## [Entries supplied]
- - - - -

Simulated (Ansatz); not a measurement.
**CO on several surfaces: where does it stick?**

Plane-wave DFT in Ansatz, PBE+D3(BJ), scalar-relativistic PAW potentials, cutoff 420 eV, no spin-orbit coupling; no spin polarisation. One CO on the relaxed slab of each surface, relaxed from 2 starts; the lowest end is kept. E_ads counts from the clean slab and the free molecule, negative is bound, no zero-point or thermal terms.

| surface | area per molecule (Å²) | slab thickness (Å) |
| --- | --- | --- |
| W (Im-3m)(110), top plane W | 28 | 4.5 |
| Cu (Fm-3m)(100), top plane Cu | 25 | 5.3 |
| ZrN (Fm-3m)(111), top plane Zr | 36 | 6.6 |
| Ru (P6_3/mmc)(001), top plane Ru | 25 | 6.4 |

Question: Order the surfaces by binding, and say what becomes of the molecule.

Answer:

- - - - -

## [Action item]
Make an exact copy of every line in the data.

## [Answer section]
Simulated (Ansatz); not a measurement.
**CO on several surfaces: where does it stick?**

Plane-wave DFT in Ansatz, PBE+D3(BJ), scalar-relativistic PAW potentials, cutoff 420 eV, no spin-orbit coupling; no spin polarisation. One CO on the relaxed slab of each surface, relaxed from 2 starts; the lowest end is kept. E_ads counts from the clean slab and the free molecule, negative is bound, no zero-point or thermal terms.

| surface | area per molecule (Å²) | slab thickness (Å) |
| --- | --- | --- |
| W (Im-3m)(110), top plane W | 28 | 4.5 |
| Cu (Fm-3m)(100), top plane Cu | 25 | 5.3 |
| ZrN (Fm-3m)(111), top plane Zr | 36 | 6.6 |
| Ru (P6_3/mmc)(001), top plane Ru | 25 | 6.4 |

Question: Order the surfaces by binding, and say what becomes of the molecule.

Answer:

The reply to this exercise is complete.